- WORK TASK
From the first line to the last, write out the material exactly.

----------------

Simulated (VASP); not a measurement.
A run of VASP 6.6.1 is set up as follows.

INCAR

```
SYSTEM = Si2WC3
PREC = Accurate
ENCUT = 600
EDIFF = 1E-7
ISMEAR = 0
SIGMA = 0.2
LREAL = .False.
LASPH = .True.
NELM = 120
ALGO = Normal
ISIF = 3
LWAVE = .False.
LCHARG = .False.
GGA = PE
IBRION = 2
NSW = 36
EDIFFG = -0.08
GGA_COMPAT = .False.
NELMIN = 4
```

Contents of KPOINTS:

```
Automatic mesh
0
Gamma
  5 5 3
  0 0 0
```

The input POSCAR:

----------------

- RESULT
Simulated (VASP); not a measurement.
A run of VASP 6.6.1 is set up as follows.

INCAR

```
SYSTEM = Si2WC3
PREC = Accurate
ENCUT = 600
EDIFF = 1E-7
ISMEAR = 0
SIGMA = 0.2
LREAL = .False.
LASPH = .True.
NELM = 120
ALGO = Normal
ISIF = 3
LWAVE = .False.
LCHARG = .False.
GGA = PE
IBRION = 2
NSW = 36
EDIFFG = -0.08
GGA_COMPAT = .False.
NELMIN = 4
```

Contents of KPOINTS:

```
Automatic mesh
0
Gamma
  5 5 3
  0 0 0
```

The input POSCAR:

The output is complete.